* WORK TASK
An exact reproduction of all the entries is what the answer must contain.

* SOURCE INFORMATION
++++++++++
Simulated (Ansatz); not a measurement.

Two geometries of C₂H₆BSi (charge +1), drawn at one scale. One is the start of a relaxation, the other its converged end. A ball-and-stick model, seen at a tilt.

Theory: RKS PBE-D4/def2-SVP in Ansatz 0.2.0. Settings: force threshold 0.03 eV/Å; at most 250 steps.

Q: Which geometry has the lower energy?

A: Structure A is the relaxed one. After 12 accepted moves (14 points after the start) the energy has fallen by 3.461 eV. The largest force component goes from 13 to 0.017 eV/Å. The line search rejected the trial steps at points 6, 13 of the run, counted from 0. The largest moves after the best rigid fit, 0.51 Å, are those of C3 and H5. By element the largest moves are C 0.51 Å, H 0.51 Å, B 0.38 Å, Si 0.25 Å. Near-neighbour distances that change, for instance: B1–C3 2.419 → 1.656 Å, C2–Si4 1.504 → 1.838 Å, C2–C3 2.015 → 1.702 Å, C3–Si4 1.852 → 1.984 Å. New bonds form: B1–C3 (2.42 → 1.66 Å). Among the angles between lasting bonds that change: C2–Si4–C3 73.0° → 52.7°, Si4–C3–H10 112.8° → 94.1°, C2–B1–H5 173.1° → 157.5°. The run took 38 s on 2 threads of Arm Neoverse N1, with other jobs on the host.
++++++++++

* EXPECTED ANSWER
Simulated (Ansatz); not a measurement.

Two geometries of C₂H₆BSi (charge +1), drawn at one scale. One is the start of a relaxation, the other its converged end. A ball-and-stick model, seen at a tilt.

Theory: RKS PBE-D4/def2-SVP in Ansatz 0.2.0. Settings: force threshold 0.03 eV/Å; at most 250 steps.

Q: Which geometry has the lower energy?

A: Structure A is the relaxed one. After 12 accepted moves (14 points after the start) the energy has fallen by 3.461 eV. The largest force component goes from 13 to 0.017 eV/Å. The line search rejected the trial steps at points 6, 13 of the run, counted from 0. The largest moves after the best rigid fit, 0.51 Å, are those of C3 and H5. By element the largest moves are C 0.51 Å, H 0.51 Å, B 0.38 Å, Si 0.25 Å. Near-neighbour distances that change, for instance: B1–C3 2.419 → 1.656 Å, C2–Si4 1.504 → 1.838 Å, C2–C3 2.015 → 1.702 Å, C3–Si4 1.852 → 1.984 Å. New bonds form: B1–C3 (2.42 → 1.66 Å). Among the angles between lasting bonds that change: C2–Si4–C3 73.0° → 52.7°, Si4–C3–H10 112.8° → 94.1°, C2–B1–H5 173.1° → 157.5°. The run took 38 s on 2 threads of Arm Neoverse N1, with other jobs on the host.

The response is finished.